* **Data to examine**:
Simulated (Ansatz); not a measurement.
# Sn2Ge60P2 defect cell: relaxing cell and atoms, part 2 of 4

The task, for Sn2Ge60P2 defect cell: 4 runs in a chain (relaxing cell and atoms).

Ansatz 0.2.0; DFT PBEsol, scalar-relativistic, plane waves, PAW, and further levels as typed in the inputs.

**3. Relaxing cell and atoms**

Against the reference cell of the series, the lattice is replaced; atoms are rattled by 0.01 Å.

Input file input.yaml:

* **Brief**:
Having output the line that contains "Against the reference", stop. Every line before it, back to the first line of the data, must be reproduced exactly.

* **Task result**:
Simulated (Ansatz); not a measurement.
# Sn2Ge60P2 defect cell: relaxing cell and atoms, part 2 of 4

The task, for Sn2Ge60P2 defect cell: 4 runs in a chain (relaxing cell and atoms).

Ansatz 0.2.0; DFT PBEsol, scalar-relativistic, plane waves, PAW, and further levels as typed in the inputs.

**3. Relaxing cell and atoms**

Against the reference cell of the series, the lattice is replaced; atoms are rattled by 0.01 Å.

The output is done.